Source material ->
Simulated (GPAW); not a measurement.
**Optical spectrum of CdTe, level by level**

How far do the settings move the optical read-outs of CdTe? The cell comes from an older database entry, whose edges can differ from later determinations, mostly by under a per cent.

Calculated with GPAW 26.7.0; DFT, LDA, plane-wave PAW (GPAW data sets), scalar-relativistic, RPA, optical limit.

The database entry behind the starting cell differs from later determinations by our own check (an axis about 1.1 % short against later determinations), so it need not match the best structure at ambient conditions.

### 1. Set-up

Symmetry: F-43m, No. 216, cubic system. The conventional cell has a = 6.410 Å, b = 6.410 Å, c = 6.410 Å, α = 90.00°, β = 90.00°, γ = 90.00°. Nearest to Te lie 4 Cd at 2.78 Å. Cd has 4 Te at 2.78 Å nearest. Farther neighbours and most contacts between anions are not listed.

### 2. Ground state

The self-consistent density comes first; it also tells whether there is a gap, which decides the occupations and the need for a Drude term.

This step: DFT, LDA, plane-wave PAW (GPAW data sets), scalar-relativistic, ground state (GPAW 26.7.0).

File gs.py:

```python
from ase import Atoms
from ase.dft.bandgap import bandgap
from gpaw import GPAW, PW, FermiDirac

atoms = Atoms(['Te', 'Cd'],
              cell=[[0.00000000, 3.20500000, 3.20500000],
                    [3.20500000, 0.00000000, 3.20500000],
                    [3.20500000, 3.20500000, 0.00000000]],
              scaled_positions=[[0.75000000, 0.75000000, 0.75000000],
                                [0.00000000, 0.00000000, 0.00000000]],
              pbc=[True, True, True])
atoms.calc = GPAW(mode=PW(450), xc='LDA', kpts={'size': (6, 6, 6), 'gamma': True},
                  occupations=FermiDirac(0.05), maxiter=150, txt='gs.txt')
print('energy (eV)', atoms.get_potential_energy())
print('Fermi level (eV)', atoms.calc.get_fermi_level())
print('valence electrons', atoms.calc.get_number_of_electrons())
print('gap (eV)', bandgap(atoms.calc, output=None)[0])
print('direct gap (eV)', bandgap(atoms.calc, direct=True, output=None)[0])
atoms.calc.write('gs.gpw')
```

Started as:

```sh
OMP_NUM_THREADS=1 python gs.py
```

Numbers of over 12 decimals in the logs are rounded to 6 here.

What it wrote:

Action item -> Retype, exactly and in full, the listing from its first line to the one holding "### 1. Set-up", both included.

Result ->
Simulated (GPAW); not a measurement.
**Optical spectrum of CdTe, level by level**

How far do the settings move the optical read-outs of CdTe? The cell comes from an older database entry, whose edges can differ from later determinations, mostly by under a per cent.

Calculated with GPAW 26.7.0; DFT, LDA, plane-wave PAW (GPAW data sets), scalar-relativistic, RPA, optical limit.

The database entry behind the starting cell differs from later determinations by our own check (an axis about 1.1 % short against later determinations), so it need not match the best structure at ambient conditions.

### 1. Set-up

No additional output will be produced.